■ **EXERCISE**
Repeat all of the entries, please, keeping each line exact.

-- Opening Marker --
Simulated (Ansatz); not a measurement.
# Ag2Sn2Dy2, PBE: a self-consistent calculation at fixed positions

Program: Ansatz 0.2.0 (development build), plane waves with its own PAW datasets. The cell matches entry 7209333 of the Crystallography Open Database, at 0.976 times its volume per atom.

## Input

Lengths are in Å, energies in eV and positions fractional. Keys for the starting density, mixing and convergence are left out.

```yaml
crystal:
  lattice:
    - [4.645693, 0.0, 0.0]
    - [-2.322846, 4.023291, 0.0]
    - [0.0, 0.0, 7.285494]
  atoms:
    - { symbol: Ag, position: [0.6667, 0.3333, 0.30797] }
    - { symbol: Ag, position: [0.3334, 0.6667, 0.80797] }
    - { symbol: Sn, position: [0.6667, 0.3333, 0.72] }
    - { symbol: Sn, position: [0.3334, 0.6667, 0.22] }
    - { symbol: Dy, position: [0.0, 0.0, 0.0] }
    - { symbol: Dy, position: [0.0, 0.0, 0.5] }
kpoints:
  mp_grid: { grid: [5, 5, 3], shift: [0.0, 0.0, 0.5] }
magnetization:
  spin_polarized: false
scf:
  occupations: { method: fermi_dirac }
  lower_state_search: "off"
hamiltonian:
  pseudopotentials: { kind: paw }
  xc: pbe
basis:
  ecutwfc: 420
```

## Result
-- Closing Marker --

■ **WORKED SOLUTION**
Simulated (Ansatz); not a measurement.
# Ag2Sn2Dy2, PBE: a self-consistent calculation at fixed positions

Program: Ansatz 0.2.0 (development build), plane waves with its own PAW datasets. The cell matches entry 7209333 of the Crystallography Open Database, at 0.976 times its volume per atom.

## Input

Lengths are in Å, energies in eV and positions fractional. Keys for the starting density, mixing and convergence are left out.

```yaml
crystal:
  lattice:
    - [4.645693, 0.0, 0.0]
    - [-2.322846, 4.023291, 0.0]
    - [0.0, 0.0, 7.285494]
  atoms:
    - { symbol: Ag, position: [0.6667, 0.3333, 0.30797] }
    - { symbol: Ag, position: [0.3334, 0.6667, 0.80797] }
    - { symbol: Sn, position: [0.6667, 0.3333, 0.72] }
    - { symbol: Sn, position: [0.3334, 0.6667, 0.22] }
    - { symbol: Dy, position: [0.0, 0.0, 0.0] }
    - { symbol: Dy, position: [0.0, 0.0, 0.5] }
kpoints:
  mp_grid: { grid: [5, 5, 3], shift: [0.0, 0.0, 0.5] }
magnetization:
  spin_polarized: false
scf:
  occupations: { method: fermi_dirac }
  lower_state_search: "off"
hamiltonian:
  pseudopotentials: { kind: paw }
  xc: pbe
basis:
  ecutwfc: 420
```

## Result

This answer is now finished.